All lines from the one containing "width 0.05 eV" down to the one containing "Its results: band", both ends included, are to be given again exactly; omit the rest of the listing below.

*** SUPPLIED MATERIAL ***

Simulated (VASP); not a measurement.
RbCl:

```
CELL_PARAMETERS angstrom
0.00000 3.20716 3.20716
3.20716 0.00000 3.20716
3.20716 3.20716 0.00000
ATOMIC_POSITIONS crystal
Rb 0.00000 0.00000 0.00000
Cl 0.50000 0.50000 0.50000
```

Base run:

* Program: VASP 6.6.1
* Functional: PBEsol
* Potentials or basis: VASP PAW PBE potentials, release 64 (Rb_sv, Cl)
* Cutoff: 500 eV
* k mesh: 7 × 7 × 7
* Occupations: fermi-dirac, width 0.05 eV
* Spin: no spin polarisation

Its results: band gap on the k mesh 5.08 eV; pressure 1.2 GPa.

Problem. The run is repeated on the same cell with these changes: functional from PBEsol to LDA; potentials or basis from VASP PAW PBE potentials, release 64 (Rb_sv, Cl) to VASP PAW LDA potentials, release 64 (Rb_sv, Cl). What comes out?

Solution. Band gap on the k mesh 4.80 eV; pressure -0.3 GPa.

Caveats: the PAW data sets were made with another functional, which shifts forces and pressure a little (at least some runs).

***

* [SOLUTION]:
* Occupations: fermi-dirac, width 0.05 eV
* Spin: no spin polarisation

Its results: band gap on the k mesh 5.08 eV; pressure 1.2 GPa.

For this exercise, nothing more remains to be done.